▶ **Assignment**: Lines from the top of the entries through the line that has "- k-points at the start of the run: 144" must be duplicated exactly, and no others.

▶ **Available data**:

^^^^

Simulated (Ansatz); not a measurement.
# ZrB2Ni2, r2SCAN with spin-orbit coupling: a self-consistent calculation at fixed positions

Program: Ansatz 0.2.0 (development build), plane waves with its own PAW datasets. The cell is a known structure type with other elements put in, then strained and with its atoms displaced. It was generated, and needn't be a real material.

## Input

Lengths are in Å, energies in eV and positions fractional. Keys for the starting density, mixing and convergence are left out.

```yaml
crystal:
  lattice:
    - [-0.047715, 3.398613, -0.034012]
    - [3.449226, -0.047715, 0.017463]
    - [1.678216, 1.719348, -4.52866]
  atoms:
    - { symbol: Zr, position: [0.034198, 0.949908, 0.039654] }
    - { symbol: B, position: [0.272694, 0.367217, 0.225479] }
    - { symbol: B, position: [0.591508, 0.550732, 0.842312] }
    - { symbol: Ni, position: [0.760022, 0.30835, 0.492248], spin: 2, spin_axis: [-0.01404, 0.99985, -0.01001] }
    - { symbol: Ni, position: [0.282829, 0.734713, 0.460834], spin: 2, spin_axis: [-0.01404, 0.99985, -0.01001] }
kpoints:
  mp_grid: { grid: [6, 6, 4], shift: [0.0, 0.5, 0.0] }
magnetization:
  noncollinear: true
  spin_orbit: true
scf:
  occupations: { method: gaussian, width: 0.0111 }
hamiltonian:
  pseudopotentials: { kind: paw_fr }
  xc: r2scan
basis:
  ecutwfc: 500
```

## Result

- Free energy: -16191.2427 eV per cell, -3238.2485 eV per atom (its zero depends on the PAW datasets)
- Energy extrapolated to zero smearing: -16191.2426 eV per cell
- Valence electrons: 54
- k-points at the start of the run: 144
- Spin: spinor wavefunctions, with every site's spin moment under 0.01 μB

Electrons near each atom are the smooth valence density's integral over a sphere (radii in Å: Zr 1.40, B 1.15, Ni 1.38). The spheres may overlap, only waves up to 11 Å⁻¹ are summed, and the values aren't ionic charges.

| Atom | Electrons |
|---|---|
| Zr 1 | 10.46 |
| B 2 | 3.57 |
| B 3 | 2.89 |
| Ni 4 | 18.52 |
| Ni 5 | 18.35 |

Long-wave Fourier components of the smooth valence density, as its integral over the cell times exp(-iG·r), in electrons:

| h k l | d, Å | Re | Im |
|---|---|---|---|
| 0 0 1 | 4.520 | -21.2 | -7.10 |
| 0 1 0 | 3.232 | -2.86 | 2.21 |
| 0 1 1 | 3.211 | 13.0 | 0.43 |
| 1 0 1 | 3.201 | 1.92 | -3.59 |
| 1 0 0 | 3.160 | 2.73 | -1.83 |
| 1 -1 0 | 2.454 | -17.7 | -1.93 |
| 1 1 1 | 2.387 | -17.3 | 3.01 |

^^^^

▶ **Written reply**:
Simulated (Ansatz); not a measurement.
# ZrB2Ni2, r2SCAN with spin-orbit coupling: a self-consistent calculation at fixed positions

Program: Ansatz 0.2.0 (development build), plane waves with its own PAW datasets. The cell is a known structure type with other elements put in, then strained and with its atoms displaced. It was generated, and needn't be a real material.

## Input

Lengths are in Å, energies in eV and positions fractional. Keys for the starting density, mixing and convergence are left out.

```yaml
crystal:
  lattice:
    - [-0.047715, 3.398613, -0.034012]
    - [3.449226, -0.047715, 0.017463]
    - [1.678216, 1.719348, -4.52866]
  atoms:
    - { symbol: Zr, position: [0.034198, 0.949908, 0.039654] }
    - { symbol: B, position: [0.272694, 0.367217, 0.225479] }
    - { symbol: B, position: [0.591508, 0.550732, 0.842312] }
    - { symbol: Ni, position: [0.760022, 0.30835, 0.492248], spin: 2, spin_axis: [-0.01404, 0.99985, -0.01001] }
    - { symbol: Ni, position: [0.282829, 0.734713, 0.460834], spin: 2, spin_axis: [-0.01404, 0.99985, -0.01001] }
kpoints:
  mp_grid: { grid: [6, 6, 4], shift: [0.0, 0.5, 0.0] }
magnetization:
  noncollinear: true
  spin_orbit: true
scf:
  occupations: { method: gaussian, width: 0.0111 }
hamiltonian:
  pseudopotentials: { kind: paw_fr }
  xc: r2scan
basis:
  ecutwfc: 500
```

## Result

- Free energy: -16191.2427 eV per cell, -3238.2485 eV per atom (its zero depends on the PAW datasets)
- Energy extrapolated to zero smearing: -16191.2426 eV per cell
- Valence electrons: 54
- k-points at the start of the run: 144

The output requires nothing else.